Data listing:
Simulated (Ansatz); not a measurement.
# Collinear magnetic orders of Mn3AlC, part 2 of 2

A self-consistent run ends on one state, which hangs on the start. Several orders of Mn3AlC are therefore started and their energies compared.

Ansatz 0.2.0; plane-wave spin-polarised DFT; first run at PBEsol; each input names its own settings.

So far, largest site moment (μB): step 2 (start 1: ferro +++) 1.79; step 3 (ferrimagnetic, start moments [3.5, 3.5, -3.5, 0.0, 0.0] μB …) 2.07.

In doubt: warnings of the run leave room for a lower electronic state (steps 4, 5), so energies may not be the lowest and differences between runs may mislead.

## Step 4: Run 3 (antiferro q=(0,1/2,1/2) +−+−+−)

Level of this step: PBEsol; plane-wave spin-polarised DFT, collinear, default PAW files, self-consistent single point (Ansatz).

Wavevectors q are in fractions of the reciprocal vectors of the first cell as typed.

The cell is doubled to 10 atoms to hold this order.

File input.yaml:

Brief:
Print, unaltered, every line from the beginning of the material down to the line with "The cell is".

Your solution:
Simulated (Ansatz); not a measurement.
# Collinear magnetic orders of Mn3AlC, part 2 of 2

A self-consistent run ends on one state, which hangs on the start. Several orders of Mn3AlC are therefore started and their energies compared.

Ansatz 0.2.0; plane-wave spin-polarised DFT; first run at PBEsol; each input names its own settings.

So far, largest site moment (μB): step 2 (start 1: ferro +++) 1.79; step 3 (ferrimagnetic, start moments [3.5, 3.5, -3.5, 0.0, 0.0] μB …) 2.07.

In doubt: warnings of the run leave room for a lower electronic state (steps 4, 5), so energies may not be the lowest and differences between runs may mislead.

## Step 4: Run 3 (antiferro q=(0,1/2,1/2) +−+−+−)

Level of this step: PBEsol; plane-wave spin-polarised DFT, collinear, default PAW files, self-consistent single point (Ansatz).

Wavevectors q are in fractions of the reciprocal vectors of the first cell as typed.

The cell is doubled to 10 atoms to hold this order.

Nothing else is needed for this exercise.